Segment Open

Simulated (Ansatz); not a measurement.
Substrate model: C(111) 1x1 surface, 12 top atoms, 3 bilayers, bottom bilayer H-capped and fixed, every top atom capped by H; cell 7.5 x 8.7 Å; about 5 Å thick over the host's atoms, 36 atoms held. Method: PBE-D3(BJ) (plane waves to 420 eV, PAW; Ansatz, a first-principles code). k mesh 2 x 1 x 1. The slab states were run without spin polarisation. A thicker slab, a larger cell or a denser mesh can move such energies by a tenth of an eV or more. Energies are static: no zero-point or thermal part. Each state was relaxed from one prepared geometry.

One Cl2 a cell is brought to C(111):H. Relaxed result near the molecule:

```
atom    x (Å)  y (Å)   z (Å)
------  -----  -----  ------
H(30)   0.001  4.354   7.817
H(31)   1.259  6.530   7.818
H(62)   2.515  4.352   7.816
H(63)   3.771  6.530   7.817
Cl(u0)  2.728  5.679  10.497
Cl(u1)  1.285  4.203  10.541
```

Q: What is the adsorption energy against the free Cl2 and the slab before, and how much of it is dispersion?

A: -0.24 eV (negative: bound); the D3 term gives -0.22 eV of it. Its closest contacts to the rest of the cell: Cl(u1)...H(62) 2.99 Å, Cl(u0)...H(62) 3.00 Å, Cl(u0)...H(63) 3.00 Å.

Segment Closed

● WORK REQUEST
Of all the entries above, repeat only the lines from the line that has "One Cl2 a cell" to the line that has "Q: What is the", both lines included, exactly.

● TASK OUTPUT
One Cl2 a cell is brought to C(111):H. Relaxed result near the molecule:

```
atom    x (Å)  y (Å)   z (Å)
------  -----  -----  ------
H(30)   0.001  4.354   7.817
H(31)   1.259  6.530   7.818
H(62)   2.515  4.352   7.816
H(63)   3.771  6.530   7.817
Cl(u0)  2.728  5.679  10.497
Cl(u1)  1.285  4.203  10.541
```

Q: What is the adsorption energy against the free Cl2 and the slab before, and how much of it is dispersion?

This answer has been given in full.